### Required action
Would you write out, word for word, each line of the records below from the top through the one holding "to begin with**"?

### Data for review
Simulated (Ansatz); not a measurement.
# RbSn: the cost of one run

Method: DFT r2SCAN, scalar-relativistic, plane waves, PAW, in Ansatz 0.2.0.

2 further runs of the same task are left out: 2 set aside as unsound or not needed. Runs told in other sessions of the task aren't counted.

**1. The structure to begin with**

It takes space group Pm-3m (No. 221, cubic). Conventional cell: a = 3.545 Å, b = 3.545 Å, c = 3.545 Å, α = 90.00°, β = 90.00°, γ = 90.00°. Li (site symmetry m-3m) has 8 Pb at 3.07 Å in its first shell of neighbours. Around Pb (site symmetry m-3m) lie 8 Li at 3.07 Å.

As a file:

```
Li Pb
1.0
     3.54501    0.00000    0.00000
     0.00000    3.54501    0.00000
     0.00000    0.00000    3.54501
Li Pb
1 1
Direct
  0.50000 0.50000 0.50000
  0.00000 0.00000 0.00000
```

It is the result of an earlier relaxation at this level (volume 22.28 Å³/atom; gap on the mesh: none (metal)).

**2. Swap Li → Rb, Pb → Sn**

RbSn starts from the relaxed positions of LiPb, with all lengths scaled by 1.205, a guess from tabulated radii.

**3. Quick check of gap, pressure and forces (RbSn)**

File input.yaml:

### Solution
Simulated (Ansatz); not a measurement.
# RbSn: the cost of one run

Method: DFT r2SCAN, scalar-relativistic, plane waves, PAW, in Ansatz 0.2.0.

2 further runs of the same task are left out: 2 set aside as unsound or not needed. Runs told in other sessions of the task aren't counted.

**1. The structure to begin with**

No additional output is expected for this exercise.